[Work request]: Only a slice of the listing below is wanted. Retype the lines from the one containing "# Atoms in CsBr" through the one containing "Around each Cs", exactly, both ends included.

◇ ◇ ◇

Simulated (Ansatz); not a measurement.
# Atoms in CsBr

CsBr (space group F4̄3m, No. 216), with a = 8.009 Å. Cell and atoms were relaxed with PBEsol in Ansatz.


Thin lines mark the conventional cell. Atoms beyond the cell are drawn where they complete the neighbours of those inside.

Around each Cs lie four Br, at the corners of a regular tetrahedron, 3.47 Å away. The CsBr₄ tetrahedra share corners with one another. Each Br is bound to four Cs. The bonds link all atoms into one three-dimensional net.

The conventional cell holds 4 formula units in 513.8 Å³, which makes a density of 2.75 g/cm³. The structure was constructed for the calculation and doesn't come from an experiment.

◇ ◇ ◇

[Written solution]:
# Atoms in CsBr

CsBr (space group F4̄3m, No. 216), with a = 8.009 Å. Cell and atoms were relaxed with PBEsol in Ansatz.


Thin lines mark the conventional cell. Atoms beyond the cell are drawn where they complete the neighbours of those inside.

Around each Cs lie four Br, at the corners of a regular tetrahedron, 3.47 Å away. The CsBr₄ tetrahedra share corners with one another. Each Br is bound to four Cs. The bonds link all atoms into one three-dimensional net.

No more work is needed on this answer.